Look through the data below for the line with "# The valence" and the line with "So far: The", then output those two and all lines in between, exactly as written.

:::

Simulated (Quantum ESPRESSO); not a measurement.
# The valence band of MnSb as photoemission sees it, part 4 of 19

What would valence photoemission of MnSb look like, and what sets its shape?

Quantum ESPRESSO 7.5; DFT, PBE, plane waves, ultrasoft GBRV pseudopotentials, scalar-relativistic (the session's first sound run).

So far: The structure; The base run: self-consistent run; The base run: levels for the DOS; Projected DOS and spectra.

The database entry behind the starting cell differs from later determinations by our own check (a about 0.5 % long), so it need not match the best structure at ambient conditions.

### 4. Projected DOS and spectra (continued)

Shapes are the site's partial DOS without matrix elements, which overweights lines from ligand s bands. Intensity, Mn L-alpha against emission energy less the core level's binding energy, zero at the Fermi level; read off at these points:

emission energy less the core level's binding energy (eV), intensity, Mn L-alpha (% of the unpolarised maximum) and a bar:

:::

→ Task solution
# The valence band of MnSb as photoemission sees it, part 4 of 19

What would valence photoemission of MnSb look like, and what sets its shape?

Quantum ESPRESSO 7.5; DFT, PBE, plane waves, ultrasoft GBRV pseudopotentials, scalar-relativistic (the session's first sound run).

So far: The structure; The base run: self-consistent run; The base run: levels for the DOS; Projected DOS and spectra.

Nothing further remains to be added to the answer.